Work item:
Go through the lines below and transcribe each one exactly.

Information shown:
☆ ☆ ☆

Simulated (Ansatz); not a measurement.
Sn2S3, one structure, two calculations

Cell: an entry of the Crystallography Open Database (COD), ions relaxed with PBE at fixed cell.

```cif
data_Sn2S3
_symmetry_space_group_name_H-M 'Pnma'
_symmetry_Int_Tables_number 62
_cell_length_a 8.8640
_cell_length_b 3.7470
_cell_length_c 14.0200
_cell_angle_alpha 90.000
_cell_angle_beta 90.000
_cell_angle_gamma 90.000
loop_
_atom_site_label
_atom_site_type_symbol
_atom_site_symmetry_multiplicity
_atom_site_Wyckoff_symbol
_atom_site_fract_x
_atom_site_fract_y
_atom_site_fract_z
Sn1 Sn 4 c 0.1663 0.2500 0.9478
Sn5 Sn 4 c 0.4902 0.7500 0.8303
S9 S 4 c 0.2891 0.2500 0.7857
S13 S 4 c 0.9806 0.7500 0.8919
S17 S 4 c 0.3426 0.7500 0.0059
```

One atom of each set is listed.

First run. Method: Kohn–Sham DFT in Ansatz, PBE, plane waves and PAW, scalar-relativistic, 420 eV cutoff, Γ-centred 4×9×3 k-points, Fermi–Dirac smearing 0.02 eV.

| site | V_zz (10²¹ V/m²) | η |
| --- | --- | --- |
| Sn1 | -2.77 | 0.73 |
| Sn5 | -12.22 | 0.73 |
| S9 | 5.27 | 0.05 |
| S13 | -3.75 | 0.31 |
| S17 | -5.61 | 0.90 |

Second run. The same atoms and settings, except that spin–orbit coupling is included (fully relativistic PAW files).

☆ ☆ ☆

Answer section:
Simulated (Ansatz); not a measurement.
Sn2S3, one structure, two calculations

Cell: an entry of the Crystallography Open Database (COD), ions relaxed with PBE at fixed cell.

```cif
data_Sn2S3
_symmetry_space_group_name_H-M 'Pnma'
_symmetry_Int_Tables_number 62
_cell_length_a 8.8640
_cell_length_b 3.7470
_cell_length_c 14.0200
_cell_angle_alpha 90.000
_cell_angle_beta 90.000
_cell_angle_gamma 90.000
loop_
_atom_site_label
_atom_site_type_symbol
_atom_site_symmetry_multiplicity
_atom_site_Wyckoff_symbol
_atom_site_fract_x
_atom_site_fract_y
_atom_site_fract_z
Sn1 Sn 4 c 0.1663 0.2500 0.9478
Sn5 Sn 4 c 0.4902 0.7500 0.8303
S9 S 4 c 0.2891 0.2500 0.7857
S13 S 4 c 0.9806 0.7500 0.8919
S17 S 4 c 0.3426 0.7500 0.0059
```

One atom of each set is listed.

First run. Method: Kohn–Sham DFT in Ansatz, PBE, plane waves and PAW, scalar-relativistic, 420 eV cutoff, Γ-centred 4×9×3 k-points, Fermi–Dirac smearing 0.02 eV.

| site | V_zz (10²¹ V/m²) | η |
| --- | --- | --- |
| Sn1 | -2.77 | 0.73 |
| Sn5 | -12.22 | 0.73 |
| S9 | 5.27 | 0.05 |
| S13 | -3.75 | 0.31 |
| S17 | -5.61 | 0.90 |

Second run. The same atoms and settings, except that spin–orbit coupling is included (fully relativistic PAW files).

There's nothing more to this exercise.